**Brief:**
From the first line to the last, please write out the data exactly.

-- Data to examine follows --
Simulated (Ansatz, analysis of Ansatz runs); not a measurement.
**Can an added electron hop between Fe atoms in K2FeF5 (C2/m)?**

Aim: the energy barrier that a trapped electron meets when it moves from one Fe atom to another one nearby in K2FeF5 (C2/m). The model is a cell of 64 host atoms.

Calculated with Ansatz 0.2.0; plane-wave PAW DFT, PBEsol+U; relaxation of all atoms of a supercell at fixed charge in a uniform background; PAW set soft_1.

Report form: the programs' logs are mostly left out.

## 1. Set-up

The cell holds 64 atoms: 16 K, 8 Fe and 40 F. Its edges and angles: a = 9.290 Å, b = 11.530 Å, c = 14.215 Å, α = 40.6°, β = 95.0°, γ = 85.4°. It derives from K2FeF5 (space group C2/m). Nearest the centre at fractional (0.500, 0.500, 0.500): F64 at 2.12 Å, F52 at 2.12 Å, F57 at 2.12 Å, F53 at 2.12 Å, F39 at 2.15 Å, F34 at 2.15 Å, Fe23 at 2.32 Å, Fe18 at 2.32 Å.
-- Data to examine concluded --

**Exercise response:**
Simulated (Ansatz, analysis of Ansatz runs); not a measurement.
**Can an added electron hop between Fe atoms in K2FeF5 (C2/m)?**

Aim: the energy barrier that a trapped electron meets when it moves from one Fe atom to another one nearby in K2FeF5 (C2/m). The model is a cell of 64 host atoms.

Calculated with Ansatz 0.2.0; plane-wave PAW DFT, PBEsol+U; relaxation of all atoms of a supercell at fixed charge in a uniform background; PAW set soft_1.

Report form: the programs' logs are mostly left out.

## 1. Set-up

The cell holds 64 atoms: 16 K, 8 Fe and 40 F. Its edges and angles: a = 9.290 Å, b = 11.530 Å, c = 14.215 Å, α = 40.6°, β = 95.0°, γ = 85.4°. It derives from K2FeF5 (space group C2/m). Nearest the centre at fractional (0.500, 0.500, 0.500): F64 at 2.12 Å, F52 at 2.12 Å, F57 at 2.12 Å, F53 at 2.12 Å, F39 at 2.15 Å, F34 at 2.15 Å, Fe23 at 2.32 Å, Fe18 at 2.32 Å.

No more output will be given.